* PROVIDED RECORDS *
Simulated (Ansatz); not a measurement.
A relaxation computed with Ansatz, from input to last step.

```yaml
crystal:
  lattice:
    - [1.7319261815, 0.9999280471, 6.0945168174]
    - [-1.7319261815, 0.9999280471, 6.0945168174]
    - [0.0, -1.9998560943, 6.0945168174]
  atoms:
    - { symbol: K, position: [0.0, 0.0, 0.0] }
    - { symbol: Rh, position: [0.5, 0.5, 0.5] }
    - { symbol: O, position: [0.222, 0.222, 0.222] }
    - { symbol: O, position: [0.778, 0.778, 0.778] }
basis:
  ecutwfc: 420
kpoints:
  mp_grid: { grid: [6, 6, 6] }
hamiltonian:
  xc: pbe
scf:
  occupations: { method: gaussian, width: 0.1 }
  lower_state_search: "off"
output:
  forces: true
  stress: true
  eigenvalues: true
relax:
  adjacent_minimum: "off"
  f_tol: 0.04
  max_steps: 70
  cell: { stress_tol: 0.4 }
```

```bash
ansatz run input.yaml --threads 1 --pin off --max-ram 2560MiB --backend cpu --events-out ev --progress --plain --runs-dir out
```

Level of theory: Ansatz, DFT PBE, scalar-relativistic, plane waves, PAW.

* WORK ITEM *
Would you restate each line of the material above word for word?

* WRITTEN SOLUTION *
Simulated (Ansatz); not a measurement.
A relaxation computed with Ansatz, from input to last step.

```yaml
crystal:
  lattice:
    - [1.7319261815, 0.9999280471, 6.0945168174]
    - [-1.7319261815, 0.9999280471, 6.0945168174]
    - [0.0, -1.9998560943, 6.0945168174]
  atoms:
    - { symbol: K, position: [0.0, 0.0, 0.0] }
    - { symbol: Rh, position: [0.5, 0.5, 0.5] }
    - { symbol: O, position: [0.222, 0.222, 0.222] }
    - { symbol: O, position: [0.778, 0.778, 0.778] }
basis:
  ecutwfc: 420
kpoints:
  mp_grid: { grid: [6, 6, 6] }
hamiltonian:
  xc: pbe
scf:
  occupations: { method: gaussian, width: 0.1 }
  lower_state_search: "off"
output:
  forces: true
  stress: true
  eigenvalues: true
relax:
  adjacent_minimum: "off"
  f_tol: 0.04
  max_steps: 70
  cell: { stress_tol: 0.4 }
```

```bash
ansatz run input.yaml --threads 1 --pin off --max-ram 2560MiB --backend cpu --events-out ev --progress --plain --runs-dir out
```

Level of theory: Ansatz, DFT PBE, scalar-relativistic, plane waves, PAW.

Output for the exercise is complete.